==== DATA PROVIDED ====

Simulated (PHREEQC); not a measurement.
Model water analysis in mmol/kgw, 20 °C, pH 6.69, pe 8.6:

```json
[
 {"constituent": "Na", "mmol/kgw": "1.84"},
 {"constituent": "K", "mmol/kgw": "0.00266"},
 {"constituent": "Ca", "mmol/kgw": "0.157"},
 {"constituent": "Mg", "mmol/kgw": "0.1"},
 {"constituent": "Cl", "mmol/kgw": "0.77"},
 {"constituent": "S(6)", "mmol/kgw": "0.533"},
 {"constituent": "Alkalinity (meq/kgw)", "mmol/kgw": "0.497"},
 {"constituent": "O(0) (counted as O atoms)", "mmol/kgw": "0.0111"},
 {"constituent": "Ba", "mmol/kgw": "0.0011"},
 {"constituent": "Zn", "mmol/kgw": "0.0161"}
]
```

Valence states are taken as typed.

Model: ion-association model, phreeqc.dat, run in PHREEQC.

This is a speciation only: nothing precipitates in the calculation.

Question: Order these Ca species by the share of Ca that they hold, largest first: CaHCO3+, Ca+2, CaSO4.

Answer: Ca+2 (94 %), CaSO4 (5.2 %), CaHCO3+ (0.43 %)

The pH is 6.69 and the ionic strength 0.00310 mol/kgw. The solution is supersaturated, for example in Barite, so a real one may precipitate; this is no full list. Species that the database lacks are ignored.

====

## BRIEF
Set down only the lines above that fall between the line holding "Model: ion-association model, phreeqc.dat, run" and the line holding "Question: Order these", inclusive, keeping each exact.

## EXERCISE ANSWER
Model: ion-association model, phreeqc.dat, run in PHREEQC.

This is a speciation only: nothing precipitates in the calculation.

Question: Order these Ca species by the share of Ca that they hold, largest first: CaHCO3+, Ca+2, CaSO4.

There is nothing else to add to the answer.